===============
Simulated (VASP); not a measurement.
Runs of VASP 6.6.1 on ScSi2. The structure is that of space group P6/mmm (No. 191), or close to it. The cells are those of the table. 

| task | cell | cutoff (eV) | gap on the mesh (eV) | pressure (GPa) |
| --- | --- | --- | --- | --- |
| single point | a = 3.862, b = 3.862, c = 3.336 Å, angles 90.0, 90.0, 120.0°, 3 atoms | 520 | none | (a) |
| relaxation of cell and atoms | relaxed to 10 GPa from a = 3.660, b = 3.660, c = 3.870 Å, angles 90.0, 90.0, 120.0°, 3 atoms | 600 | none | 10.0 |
===============

• [Assigned task]:
What is needed is a word-for-word copy of all the material.

• [Task solution]:
Simulated (VASP); not a measurement.
Runs of VASP 6.6.1 on ScSi2. The structure is that of space group P6/mmm (No. 191), or close to it. The cells are those of the table. 

| task | cell | cutoff (eV) | gap on the mesh (eV) | pressure (GPa) |
| --- | --- | --- | --- | --- |
| single point | a = 3.862, b = 3.862, c = 3.336 Å, angles 90.0, 90.0, 120.0°, 3 atoms | 520 | none | (a) |
| relaxation of cell and atoms | relaxed to 10 GPa from a = 3.660, b = 3.660, c = 3.870 Å, angles 90.0, 90.0, 120.0°, 3 atoms | 600 | none | 10.0 |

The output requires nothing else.